REQUIREMENT:
Write down each of the records again, exactly and in full.

STORED DATA:
──────
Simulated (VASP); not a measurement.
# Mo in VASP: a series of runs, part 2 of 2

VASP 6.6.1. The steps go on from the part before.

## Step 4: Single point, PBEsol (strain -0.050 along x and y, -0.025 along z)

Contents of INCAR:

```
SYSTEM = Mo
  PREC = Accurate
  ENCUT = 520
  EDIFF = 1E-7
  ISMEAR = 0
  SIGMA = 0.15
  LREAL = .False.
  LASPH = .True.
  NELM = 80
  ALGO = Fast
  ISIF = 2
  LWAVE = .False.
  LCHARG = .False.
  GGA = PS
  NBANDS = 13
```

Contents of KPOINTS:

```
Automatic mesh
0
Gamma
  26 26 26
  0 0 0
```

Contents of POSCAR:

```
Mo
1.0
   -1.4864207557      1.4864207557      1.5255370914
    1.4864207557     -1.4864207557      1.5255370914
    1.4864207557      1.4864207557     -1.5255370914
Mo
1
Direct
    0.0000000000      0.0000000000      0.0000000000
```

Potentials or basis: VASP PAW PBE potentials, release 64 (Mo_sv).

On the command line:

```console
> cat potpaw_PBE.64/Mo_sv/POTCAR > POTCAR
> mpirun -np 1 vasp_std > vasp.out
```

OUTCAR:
──────

ANSWER AREA:
Simulated (VASP); not a measurement.
# Mo in VASP: a series of runs, part 2 of 2

VASP 6.6.1. The steps go on from the part before.

## Step 4: Single point, PBEsol (strain -0.050 along x and y, -0.025 along z)

Contents of INCAR:

```
SYSTEM = Mo
  PREC = Accurate
  ENCUT = 520
  EDIFF = 1E-7
  ISMEAR = 0
  SIGMA = 0.15
  LREAL = .False.
  LASPH = .True.
  NELM = 80
  ALGO = Fast
  ISIF = 2
  LWAVE = .False.
  LCHARG = .False.
  GGA = PS
  NBANDS = 13
```

Contents of KPOINTS:

```
Automatic mesh
0
Gamma
  26 26 26
  0 0 0
```

Contents of POSCAR:

```
Mo
1.0
   -1.4864207557      1.4864207557      1.5255370914
    1.4864207557     -1.4864207557      1.5255370914
    1.4864207557      1.4864207557     -1.5255370914
Mo
1
Direct
    0.0000000000      0.0000000000      0.0000000000
```

Potentials or basis: VASP PAW PBE potentials, release 64 (Mo_sv).

On the command line:

```console
> cat potpaw_PBE.64/Mo_sv/POTCAR > POTCAR
> mpirun -np 1 vasp_std > vasp.out
```

OUTCAR:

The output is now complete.